↓↓↓
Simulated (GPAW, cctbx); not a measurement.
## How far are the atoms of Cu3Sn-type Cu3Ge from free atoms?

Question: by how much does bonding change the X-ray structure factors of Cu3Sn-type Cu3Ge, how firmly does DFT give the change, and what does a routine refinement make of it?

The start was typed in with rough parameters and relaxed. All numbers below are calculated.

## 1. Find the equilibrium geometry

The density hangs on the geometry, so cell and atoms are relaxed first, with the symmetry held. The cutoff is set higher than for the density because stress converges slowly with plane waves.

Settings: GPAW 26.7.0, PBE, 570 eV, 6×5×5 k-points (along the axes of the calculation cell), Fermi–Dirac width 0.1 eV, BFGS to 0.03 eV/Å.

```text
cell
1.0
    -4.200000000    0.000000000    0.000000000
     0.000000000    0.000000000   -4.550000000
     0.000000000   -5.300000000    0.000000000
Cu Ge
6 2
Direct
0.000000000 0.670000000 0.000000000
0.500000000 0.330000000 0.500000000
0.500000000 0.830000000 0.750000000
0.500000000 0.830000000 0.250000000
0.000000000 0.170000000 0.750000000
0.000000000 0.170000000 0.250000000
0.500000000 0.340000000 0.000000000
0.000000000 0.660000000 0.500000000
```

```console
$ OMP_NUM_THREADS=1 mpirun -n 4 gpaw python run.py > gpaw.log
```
↑↑↑

Task item ::
Reproduce the entries exactly, but only from their first line to the line holding "## 1. Find the equilibrium geometry", with that last line kept.

Exercise solution ::
Simulated (GPAW, cctbx); not a measurement.
## How far are the atoms of Cu3Sn-type Cu3Ge from free atoms?

Question: by how much does bonding change the X-ray structure factors of Cu3Sn-type Cu3Ge, how firmly does DFT give the change, and what does a routine refinement make of it?

The start was typed in with rough parameters and relaxed. All numbers below are calculated.

## 1. Find the equilibrium geometry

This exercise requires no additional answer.